◆ Brief
Produce an exact copy of the lines below, starting at the first and ending with the line containing "The levels for".

◆ Supplied records
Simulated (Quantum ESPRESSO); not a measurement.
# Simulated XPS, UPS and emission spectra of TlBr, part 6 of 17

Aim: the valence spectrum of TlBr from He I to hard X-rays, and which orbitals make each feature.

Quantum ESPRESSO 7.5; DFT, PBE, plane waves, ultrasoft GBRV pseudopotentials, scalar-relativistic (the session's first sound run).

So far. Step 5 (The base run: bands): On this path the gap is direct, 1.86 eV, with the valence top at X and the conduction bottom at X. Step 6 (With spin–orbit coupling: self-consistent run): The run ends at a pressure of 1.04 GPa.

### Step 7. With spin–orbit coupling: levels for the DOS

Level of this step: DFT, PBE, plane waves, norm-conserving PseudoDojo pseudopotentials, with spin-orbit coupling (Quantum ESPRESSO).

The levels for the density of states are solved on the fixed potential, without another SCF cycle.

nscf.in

◆ Exercise solution
Simulated (Quantum ESPRESSO); not a measurement.
# Simulated XPS, UPS and emission spectra of TlBr, part 6 of 17

Aim: the valence spectrum of TlBr from He I to hard X-rays, and which orbitals make each feature.

Quantum ESPRESSO 7.5; DFT, PBE, plane waves, ultrasoft GBRV pseudopotentials, scalar-relativistic (the session's first sound run).

So far. Step 5 (The base run: bands): On this path the gap is direct, 1.86 eV, with the valence top at X and the conduction bottom at X. Step 6 (With spin–orbit coupling: self-consistent run): The run ends at a pressure of 1.04 GPa.

### Step 7. With spin–orbit coupling: levels for the DOS

Level of this step: DFT, PBE, plane waves, norm-conserving PseudoDojo pseudopotentials, with spin-orbit coupling (Quantum ESPRESSO).

The levels for the density of states are solved on the fixed potential, without another SCF cycle.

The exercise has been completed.